◆ **Extracted entries**:
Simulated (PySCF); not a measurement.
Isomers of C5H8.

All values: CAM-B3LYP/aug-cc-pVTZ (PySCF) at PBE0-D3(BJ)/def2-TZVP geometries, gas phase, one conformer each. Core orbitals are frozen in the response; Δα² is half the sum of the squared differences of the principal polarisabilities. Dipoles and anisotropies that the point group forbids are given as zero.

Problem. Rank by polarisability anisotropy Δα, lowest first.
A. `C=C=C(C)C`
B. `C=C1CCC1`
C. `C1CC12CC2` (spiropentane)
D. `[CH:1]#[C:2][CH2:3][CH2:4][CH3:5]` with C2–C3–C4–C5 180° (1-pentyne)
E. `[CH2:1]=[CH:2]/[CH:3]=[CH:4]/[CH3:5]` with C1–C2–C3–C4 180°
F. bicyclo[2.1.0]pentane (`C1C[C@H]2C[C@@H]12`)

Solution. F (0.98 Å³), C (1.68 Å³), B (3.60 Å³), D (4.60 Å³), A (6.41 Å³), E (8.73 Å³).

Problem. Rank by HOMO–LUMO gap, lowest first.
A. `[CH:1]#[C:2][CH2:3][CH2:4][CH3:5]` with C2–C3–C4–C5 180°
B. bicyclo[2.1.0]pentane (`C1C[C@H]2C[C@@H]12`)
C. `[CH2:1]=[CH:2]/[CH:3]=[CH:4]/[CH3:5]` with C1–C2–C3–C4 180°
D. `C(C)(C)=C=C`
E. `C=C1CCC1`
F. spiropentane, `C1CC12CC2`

◆ **Required action**:
The records above are to be written out again word for word.

◆ **Response**:
Simulated (PySCF); not a measurement.
Isomers of C5H8.

All values: CAM-B3LYP/aug-cc-pVTZ (PySCF) at PBE0-D3(BJ)/def2-TZVP geometries, gas phase, one conformer each. Core orbitals are frozen in the response; Δα² is half the sum of the squared differences of the principal polarisabilities. Dipoles and anisotropies that the point group forbids are given as zero.

Problem. Rank by polarisability anisotropy Δα, lowest first.
A. `C=C=C(C)C`
B. `C=C1CCC1`
C. `C1CC12CC2` (spiropentane)
D. `[CH:1]#[C:2][CH2:3][CH2:4][CH3:5]` with C2–C3–C4–C5 180° (1-pentyne)
E. `[CH2:1]=[CH:2]/[CH:3]=[CH:4]/[CH3:5]` with C1–C2–C3–C4 180°
F. bicyclo[2.1.0]pentane (`C1C[C@H]2C[C@@H]12`)

Solution. F (0.98 Å³), C (1.68 Å³), B (3.60 Å³), D (4.60 Å³), A (6.41 Å³), E (8.73 Å³).

Problem. Rank by HOMO–LUMO gap, lowest first.
A. `[CH:1]#[C:2][CH2:3][CH2:4][CH3:5]` with C2–C3–C4–C5 180°
B. bicyclo[2.1.0]pentane (`C1C[C@H]2C[C@@H]12`)
C. `[CH2:1]=[CH:2]/[CH:3]=[CH:4]/[CH3:5]` with C1–C2–C3–C4 180°
D. `C(C)(C)=C=C`
E. `C=C1CCC1`
F. spiropentane, `C1CC12CC2`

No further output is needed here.